Supplied data —
■ ■ ■ ■ ■ ■ ■

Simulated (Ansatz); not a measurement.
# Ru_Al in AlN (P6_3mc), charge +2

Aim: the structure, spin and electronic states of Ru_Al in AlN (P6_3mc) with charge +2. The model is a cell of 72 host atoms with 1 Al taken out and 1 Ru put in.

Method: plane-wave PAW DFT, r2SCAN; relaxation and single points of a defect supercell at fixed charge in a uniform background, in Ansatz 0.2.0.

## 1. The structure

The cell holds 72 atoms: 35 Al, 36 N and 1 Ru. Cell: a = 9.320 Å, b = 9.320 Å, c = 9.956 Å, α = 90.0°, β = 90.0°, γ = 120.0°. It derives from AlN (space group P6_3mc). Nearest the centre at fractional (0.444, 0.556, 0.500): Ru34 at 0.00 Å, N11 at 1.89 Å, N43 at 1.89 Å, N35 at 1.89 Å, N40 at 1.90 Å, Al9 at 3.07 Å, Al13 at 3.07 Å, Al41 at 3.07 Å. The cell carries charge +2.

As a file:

■ ■ ■ ■ ■ ■ ■

Return, exactly, the lines from the first line of the records above to the line containing "## 1. The structure", both included.

Exercise result —
Simulated (Ansatz); not a measurement.
# Ru_Al in AlN (P6_3mc), charge +2

Aim: the structure, spin and electronic states of Ru_Al in AlN (P6_3mc) with charge +2. The model is a cell of 72 host atoms with 1 Al taken out and 1 Ru put in.

Method: plane-wave PAW DFT, r2SCAN; relaxation and single points of a defect supercell at fixed charge in a uniform background, in Ansatz 0.2.0.

## 1. The structure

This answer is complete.